## BRIEF:
Could you print every record below exactly as written?

## STORED DATA:
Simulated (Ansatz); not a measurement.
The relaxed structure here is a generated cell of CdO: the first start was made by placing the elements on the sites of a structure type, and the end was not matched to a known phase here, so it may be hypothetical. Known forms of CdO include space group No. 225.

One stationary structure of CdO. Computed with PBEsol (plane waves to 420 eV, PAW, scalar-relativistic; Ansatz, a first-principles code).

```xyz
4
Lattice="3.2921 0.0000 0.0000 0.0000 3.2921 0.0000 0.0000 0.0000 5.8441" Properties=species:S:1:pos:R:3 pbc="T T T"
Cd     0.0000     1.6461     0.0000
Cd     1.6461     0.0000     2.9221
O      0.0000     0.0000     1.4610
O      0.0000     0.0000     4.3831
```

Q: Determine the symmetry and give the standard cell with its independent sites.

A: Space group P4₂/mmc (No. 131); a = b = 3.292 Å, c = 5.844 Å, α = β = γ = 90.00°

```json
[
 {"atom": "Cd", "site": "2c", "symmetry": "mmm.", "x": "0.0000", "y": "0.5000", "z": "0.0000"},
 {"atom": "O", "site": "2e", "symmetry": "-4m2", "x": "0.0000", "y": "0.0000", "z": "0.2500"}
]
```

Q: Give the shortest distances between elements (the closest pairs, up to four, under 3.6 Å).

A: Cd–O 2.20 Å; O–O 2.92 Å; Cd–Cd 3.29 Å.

## ANSWER SPACE:
Simulated (Ansatz); not a measurement.
The relaxed structure here is a generated cell of CdO: the first start was made by placing the elements on the sites of a structure type, and the end was not matched to a known phase here, so it may be hypothetical. Known forms of CdO include space group No. 225.

One stationary structure of CdO. Computed with PBEsol (plane waves to 420 eV, PAW, scalar-relativistic; Ansatz, a first-principles code).

```xyz
4
Lattice="3.2921 0.0000 0.0000 0.0000 3.2921 0.0000 0.0000 0.0000 5.8441" Properties=species:S:1:pos:R:3 pbc="T T T"
Cd     0.0000     1.6461     0.0000
Cd     1.6461     0.0000     2.9221
O      0.0000     0.0000     1.4610
O      0.0000     0.0000     4.3831
```

Q: Determine the symmetry and give the standard cell with its independent sites.

A: Space group P4₂/mmc (No. 131); a = b = 3.292 Å, c = 5.844 Å, α = β = γ = 90.00°

```json
[
 {"atom": "Cd", "site": "2c", "symmetry": "mmm.", "x": "0.0000", "y": "0.5000", "z": "0.0000"},
 {"atom": "O", "site": "2e", "symmetry": "-4m2", "x": "0.0000", "y": "0.0000", "z": "0.2500"}
]
```

Q: Give the shortest distances between elements (the closest pairs, up to four, under 3.6 Å).

A: Cd–O 2.20 Å; O–O 2.92 Å; Cd–Cd 3.29 Å.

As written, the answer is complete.